WORK ITEM:
Lines from the beginning of the entries up to and including the one with "Computed with the" must be duplicated word for word; leave out all others.

DATA:
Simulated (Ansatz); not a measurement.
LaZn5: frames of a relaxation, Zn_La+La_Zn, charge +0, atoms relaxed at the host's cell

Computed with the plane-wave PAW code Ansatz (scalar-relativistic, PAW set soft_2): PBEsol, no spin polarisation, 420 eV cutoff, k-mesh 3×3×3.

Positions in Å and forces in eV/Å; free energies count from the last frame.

RESPONSE AREA:
Simulated (Ansatz); not a measurement.
LaZn5: frames of a relaxation, Zn_La+La_Zn, charge +0, atoms relaxed at the host's cell

Computed with the plane-wave PAW code Ansatz (scalar-relativistic, PAW set soft_2): PBEsol, no spin polarisation, 420 eV cutoff, k-mesh 3×3×3.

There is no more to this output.